### ASSIGNMENT
Return all of the material exactly; no line may be dropped.

Segment Start: DATA SHOWN

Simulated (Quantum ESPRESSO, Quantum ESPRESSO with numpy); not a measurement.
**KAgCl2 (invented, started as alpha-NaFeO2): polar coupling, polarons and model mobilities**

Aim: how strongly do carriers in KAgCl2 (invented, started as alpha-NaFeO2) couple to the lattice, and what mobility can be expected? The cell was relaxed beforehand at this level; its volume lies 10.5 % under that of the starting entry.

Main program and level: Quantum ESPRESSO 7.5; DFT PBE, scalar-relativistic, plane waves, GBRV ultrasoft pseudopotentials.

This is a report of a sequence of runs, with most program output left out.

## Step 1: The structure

Segment End: DATA SHOWN

### EXPECTED ANSWER
Simulated (Quantum ESPRESSO, Quantum ESPRESSO with numpy); not a measurement.
**KAgCl2 (invented, started as alpha-NaFeO2): polar coupling, polarons and model mobilities**

Aim: how strongly do carriers in KAgCl2 (invented, started as alpha-NaFeO2) couple to the lattice, and what mobility can be expected? The cell was relaxed beforehand at this level; its volume lies 10.5 % under that of the starting entry.

Main program and level: Quantum ESPRESSO 7.5; DFT PBE, scalar-relativistic, plane waves, GBRV ultrasoft pseudopotentials.

This is a report of a sequence of runs, with most program output left out.

## Step 1: The structure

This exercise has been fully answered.